● Requirement:
Set down, exactly, every line from the top of the listing through the one holding "### 3 HSE06 on the final geometry".

========================

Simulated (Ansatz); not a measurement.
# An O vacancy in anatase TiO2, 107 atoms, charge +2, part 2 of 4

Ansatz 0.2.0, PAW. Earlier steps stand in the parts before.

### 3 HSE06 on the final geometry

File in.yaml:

========================

● Solution:
Simulated (Ansatz); not a measurement.
# An O vacancy in anatase TiO2, 107 atoms, charge +2, part 2 of 4

Ansatz 0.2.0, PAW. Earlier steps stand in the parts before.

### 3 HSE06 on the final geometry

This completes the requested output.